Required action: Beginning with the first line, please return the entries exactly through the line that contains "Output of a", and leave out all later lines.

━━━━━━━━━━━━━━━━━━━━

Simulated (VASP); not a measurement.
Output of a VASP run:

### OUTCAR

━━━━━━━━━━━━━━━━━━━━

Problem solution:
Simulated (VASP); not a measurement.
Output of a VASP run:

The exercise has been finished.